BRIEF | Beneath this instruction is a listing; print exactly the lines in it starting at the line that contains "### Step 7." and going through the line that contains "The cell differs".

[Start of Attachment]
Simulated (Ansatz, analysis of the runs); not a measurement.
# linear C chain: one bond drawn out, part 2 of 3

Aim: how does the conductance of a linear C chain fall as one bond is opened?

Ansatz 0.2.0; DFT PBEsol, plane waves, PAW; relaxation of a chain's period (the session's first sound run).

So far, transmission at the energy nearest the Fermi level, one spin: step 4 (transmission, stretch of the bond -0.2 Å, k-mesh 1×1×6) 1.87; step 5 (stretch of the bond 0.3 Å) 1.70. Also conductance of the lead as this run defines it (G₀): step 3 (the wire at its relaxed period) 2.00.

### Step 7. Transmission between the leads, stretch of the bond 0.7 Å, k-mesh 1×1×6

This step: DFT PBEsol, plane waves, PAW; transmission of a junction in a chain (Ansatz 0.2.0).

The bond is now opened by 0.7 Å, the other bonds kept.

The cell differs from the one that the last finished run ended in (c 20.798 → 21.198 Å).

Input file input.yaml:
[End of Attachment]

RESULT |
### Step 7. Transmission between the leads, stretch of the bond 0.7 Å, k-mesh 1×1×6

This step: DFT PBEsol, plane waves, PAW; transmission of a junction in a chain (Ansatz 0.2.0).

The bond is now opened by 0.7 Å, the other bonds kept.

The cell differs from the one that the last finished run ended in (c 20.798 → 21.198 Å).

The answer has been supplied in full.